EXTRACTED DATA
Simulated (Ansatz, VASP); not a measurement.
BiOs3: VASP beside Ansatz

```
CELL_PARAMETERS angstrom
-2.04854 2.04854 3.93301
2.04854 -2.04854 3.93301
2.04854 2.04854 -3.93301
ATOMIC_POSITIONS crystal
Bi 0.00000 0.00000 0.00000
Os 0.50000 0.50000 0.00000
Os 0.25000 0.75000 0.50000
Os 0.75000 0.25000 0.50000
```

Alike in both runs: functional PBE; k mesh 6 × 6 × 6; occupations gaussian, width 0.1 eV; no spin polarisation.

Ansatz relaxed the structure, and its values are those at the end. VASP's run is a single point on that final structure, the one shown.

TASK ITEM
Set down the listing in full, keeping every word exactly as it is.

EXPECTED ANSWER
Simulated (Ansatz, VASP); not a measurement.
BiOs3: VASP beside Ansatz

```
CELL_PARAMETERS angstrom
-2.04854 2.04854 3.93301
2.04854 -2.04854 3.93301
2.04854 2.04854 -3.93301
ATOMIC_POSITIONS crystal
Bi 0.00000 0.00000 0.00000
Os 0.50000 0.50000 0.00000
Os 0.25000 0.75000 0.50000
Os 0.75000 0.25000 0.50000
```

Alike in both runs: functional PBE; k mesh 6 × 6 × 6; occupations gaussian, width 0.1 eV; no spin polarisation.

Ansatz relaxed the structure, and its values are those at the end. VASP's run is a single point on that final structure, the one shown.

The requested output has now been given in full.